**EXERCISE**
Transcribe only the lines of the listing below from the one holding "- Valence electrons: 114" through the one holding "4 | 15.69 |", inclusive, without any change.

**DATA SECTION**
>>>

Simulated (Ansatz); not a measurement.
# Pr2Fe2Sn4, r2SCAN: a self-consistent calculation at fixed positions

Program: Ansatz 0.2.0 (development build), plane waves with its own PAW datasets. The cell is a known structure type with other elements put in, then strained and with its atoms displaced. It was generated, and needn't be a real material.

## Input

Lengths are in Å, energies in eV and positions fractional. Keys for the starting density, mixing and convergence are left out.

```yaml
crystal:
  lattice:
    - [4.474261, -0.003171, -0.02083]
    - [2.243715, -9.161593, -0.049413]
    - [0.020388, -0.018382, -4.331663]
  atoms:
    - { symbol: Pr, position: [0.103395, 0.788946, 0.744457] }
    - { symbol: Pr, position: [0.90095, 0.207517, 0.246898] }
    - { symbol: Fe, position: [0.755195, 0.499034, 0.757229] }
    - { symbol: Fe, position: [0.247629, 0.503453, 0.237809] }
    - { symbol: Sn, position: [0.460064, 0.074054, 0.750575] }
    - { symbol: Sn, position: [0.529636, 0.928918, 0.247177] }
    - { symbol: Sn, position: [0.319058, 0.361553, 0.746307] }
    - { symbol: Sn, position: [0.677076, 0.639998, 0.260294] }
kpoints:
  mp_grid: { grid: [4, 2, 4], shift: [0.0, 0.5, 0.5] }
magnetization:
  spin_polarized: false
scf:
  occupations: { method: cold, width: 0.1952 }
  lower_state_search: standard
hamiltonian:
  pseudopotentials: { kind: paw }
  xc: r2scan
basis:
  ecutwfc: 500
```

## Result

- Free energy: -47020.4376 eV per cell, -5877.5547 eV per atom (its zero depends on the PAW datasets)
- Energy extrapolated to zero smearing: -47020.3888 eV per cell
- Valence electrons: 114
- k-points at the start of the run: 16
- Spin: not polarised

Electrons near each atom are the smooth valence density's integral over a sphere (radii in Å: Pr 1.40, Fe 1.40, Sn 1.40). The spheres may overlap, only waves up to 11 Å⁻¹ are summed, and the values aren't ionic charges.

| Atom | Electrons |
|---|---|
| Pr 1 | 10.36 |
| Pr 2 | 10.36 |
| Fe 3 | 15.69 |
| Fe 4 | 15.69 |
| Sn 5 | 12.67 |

<<<

**WRITTEN ANSWER**
- Valence electrons: 114
- k-points at the start of the run: 16
- Spin: not polarised

Electrons near each atom are the smooth valence density's integral over a sphere (radii in Å: Pr 1.40, Fe 1.40, Sn 1.40). The spheres may overlap, only waves up to 11 Å⁻¹ are summed, and the values aren't ionic charges.

| Atom | Electrons |
|---|---|
| Pr 1 | 10.36 |
| Pr 2 | 10.36 |
| Fe 3 | 15.69 |
| Fe 4 | 15.69 |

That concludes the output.